========================================
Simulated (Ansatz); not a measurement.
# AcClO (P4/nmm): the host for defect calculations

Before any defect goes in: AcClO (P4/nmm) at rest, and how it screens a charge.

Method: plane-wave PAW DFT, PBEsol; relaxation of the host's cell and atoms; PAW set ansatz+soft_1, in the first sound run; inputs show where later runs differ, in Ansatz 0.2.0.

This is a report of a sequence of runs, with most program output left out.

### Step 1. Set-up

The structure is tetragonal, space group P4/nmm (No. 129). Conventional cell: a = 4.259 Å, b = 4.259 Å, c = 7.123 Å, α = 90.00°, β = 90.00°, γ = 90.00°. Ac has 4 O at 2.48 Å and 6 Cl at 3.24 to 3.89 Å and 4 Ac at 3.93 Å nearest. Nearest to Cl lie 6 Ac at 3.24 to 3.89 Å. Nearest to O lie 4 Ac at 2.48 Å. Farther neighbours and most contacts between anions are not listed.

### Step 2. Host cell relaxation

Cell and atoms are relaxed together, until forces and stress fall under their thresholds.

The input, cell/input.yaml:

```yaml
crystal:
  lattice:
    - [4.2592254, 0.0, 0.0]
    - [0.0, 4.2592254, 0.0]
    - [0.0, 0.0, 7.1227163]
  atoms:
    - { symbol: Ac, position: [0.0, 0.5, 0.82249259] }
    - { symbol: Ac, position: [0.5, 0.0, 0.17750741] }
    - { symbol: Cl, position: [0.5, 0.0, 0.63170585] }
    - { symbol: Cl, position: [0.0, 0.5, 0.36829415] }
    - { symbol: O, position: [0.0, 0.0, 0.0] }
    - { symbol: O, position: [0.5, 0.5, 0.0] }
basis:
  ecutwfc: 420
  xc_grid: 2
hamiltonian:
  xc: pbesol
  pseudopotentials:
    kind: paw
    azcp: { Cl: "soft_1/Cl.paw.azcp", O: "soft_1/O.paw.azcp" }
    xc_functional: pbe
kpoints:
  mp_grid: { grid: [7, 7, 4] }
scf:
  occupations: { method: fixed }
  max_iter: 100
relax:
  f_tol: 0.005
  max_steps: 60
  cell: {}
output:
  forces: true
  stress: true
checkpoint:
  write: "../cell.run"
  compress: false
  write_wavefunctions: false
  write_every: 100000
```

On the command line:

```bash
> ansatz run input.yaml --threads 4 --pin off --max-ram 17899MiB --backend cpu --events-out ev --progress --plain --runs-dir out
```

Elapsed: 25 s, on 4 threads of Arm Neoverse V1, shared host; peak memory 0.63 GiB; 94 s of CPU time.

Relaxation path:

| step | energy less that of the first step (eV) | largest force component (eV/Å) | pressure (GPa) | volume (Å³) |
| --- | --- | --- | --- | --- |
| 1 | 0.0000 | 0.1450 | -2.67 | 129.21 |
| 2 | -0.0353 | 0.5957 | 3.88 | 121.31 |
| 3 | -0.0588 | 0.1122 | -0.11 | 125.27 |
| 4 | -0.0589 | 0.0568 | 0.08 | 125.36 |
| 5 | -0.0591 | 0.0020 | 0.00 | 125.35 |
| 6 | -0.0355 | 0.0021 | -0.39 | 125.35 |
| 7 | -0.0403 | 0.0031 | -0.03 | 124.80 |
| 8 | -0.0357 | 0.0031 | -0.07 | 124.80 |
========================================

### WORK ITEM
Using the records above, repeat exactly the lines from the first one through the line with "### Step 1. Set-up".

### WRITTEN RESPONSE
Simulated (Ansatz); not a measurement.
# AcClO (P4/nmm): the host for defect calculations

Before any defect goes in: AcClO (P4/nmm) at rest, and how it screens a charge.

Method: plane-wave PAW DFT, PBEsol; relaxation of the host's cell and atoms; PAW set ansatz+soft_1, in the first sound run; inputs show where later runs differ, in Ansatz 0.2.0.

This is a report of a sequence of runs, with most program output left out.

### Step 1. Set-up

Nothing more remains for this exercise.